WORK TASK: Could you return the lines below exactly, from the first line up to and including the line that holds "CoSi₂ / Rh / Si**"?

SOURCE MATERIAL:
──────────
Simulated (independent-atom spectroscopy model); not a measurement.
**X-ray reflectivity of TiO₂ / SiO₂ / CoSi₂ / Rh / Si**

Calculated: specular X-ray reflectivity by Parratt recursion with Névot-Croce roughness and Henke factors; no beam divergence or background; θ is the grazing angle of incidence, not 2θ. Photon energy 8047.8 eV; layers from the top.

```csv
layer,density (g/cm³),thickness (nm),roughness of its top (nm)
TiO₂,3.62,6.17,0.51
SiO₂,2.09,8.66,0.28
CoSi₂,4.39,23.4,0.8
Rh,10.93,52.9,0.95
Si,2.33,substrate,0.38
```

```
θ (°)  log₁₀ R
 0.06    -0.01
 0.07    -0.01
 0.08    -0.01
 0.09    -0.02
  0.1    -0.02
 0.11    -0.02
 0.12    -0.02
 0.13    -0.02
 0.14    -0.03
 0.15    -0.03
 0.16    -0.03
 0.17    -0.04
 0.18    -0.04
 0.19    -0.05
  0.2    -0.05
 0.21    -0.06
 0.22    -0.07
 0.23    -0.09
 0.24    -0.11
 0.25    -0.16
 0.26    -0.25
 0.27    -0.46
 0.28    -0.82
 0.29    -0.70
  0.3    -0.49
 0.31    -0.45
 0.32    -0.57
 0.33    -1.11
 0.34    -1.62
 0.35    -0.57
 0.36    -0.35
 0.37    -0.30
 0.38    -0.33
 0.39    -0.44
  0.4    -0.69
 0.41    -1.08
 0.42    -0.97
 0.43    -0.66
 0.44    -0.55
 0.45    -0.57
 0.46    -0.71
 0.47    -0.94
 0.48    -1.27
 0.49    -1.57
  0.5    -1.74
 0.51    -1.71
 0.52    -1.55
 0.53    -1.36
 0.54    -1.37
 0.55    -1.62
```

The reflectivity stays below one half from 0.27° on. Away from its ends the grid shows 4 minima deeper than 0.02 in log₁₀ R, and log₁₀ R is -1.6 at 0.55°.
──────────

ANSWER SECTION:
Simulated (independent-atom spectroscopy model); not a measurement.
**X-ray reflectivity of TiO₂ / SiO₂ / CoSi₂ / Rh / Si**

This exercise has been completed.